*** DATASET EXCERPTS ***
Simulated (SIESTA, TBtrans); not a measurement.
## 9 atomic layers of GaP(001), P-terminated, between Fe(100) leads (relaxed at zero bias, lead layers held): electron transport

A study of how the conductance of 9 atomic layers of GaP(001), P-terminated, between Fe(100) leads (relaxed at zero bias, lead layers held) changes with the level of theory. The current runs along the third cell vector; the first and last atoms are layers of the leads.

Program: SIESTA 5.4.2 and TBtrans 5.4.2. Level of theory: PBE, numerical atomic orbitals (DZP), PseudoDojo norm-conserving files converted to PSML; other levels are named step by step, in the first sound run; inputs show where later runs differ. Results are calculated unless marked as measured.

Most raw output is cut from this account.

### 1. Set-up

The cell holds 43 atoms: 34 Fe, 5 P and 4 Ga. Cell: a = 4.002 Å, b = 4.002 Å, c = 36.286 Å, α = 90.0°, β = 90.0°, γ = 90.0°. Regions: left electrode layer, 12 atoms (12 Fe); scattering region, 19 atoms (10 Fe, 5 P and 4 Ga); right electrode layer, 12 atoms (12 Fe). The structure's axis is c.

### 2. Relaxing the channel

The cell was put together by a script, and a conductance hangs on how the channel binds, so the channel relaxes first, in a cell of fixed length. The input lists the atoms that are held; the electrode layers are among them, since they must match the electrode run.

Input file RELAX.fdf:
***

**ASSIGNMENT:** Restate the records, all of them, precisely as written.

**EXERCISE SOLUTION:**
Simulated (SIESTA, TBtrans); not a measurement.
## 9 atomic layers of GaP(001), P-terminated, between Fe(100) leads (relaxed at zero bias, lead layers held): electron transport

A study of how the conductance of 9 atomic layers of GaP(001), P-terminated, between Fe(100) leads (relaxed at zero bias, lead layers held) changes with the level of theory. The current runs along the third cell vector; the first and last atoms are layers of the leads.

Program: SIESTA 5.4.2 and TBtrans 5.4.2. Level of theory: PBE, numerical atomic orbitals (DZP), PseudoDojo norm-conserving files converted to PSML; other levels are named step by step, in the first sound run; inputs show where later runs differ. Results are calculated unless marked as measured.

Most raw output is cut from this account.

### 1. Set-up

The cell holds 43 atoms: 34 Fe, 5 P and 4 Ga. Cell: a = 4.002 Å, b = 4.002 Å, c = 36.286 Å, α = 90.0°, β = 90.0°, γ = 90.0°. Regions: left electrode layer, 12 atoms (12 Fe); scattering region, 19 atoms (10 Fe, 5 P and 4 Ga); right electrode layer, 12 atoms (12 Fe). The structure's axis is c.

### 2. Relaxing the channel

The cell was put together by a script, and a conductance hangs on how the channel binds, so the channel relaxes first, in a cell of fixed length. The input lists the atoms that are held; the electrode layers are among them, since they must match the electrode run.

Input file RELAX.fdf:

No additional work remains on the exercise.